Exercise
Print every line of the data word for word.

Dataset

# # #

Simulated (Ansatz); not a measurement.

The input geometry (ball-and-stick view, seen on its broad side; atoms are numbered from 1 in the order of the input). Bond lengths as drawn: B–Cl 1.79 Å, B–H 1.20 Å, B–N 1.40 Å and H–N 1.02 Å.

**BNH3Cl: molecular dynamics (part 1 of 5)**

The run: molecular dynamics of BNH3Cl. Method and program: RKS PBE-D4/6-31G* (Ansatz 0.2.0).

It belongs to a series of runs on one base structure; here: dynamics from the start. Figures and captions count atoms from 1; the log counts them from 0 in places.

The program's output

# # #

Exercise answer
Simulated (Ansatz); not a measurement.

The input geometry (ball-and-stick view, seen on its broad side; atoms are numbered from 1 in the order of the input). Bond lengths as drawn: B–Cl 1.79 Å, B–H 1.20 Å, B–N 1.40 Å and H–N 1.02 Å.

**BNH3Cl: molecular dynamics (part 1 of 5)**

The run: molecular dynamics of BNH3Cl. Method and program: RKS PBE-D4/6-31G* (Ansatz 0.2.0).

It belongs to a series of runs on one base structure; here: dynamics from the start. Figures and captions count atoms from 1; the log counts them from 0 in places.

The program's output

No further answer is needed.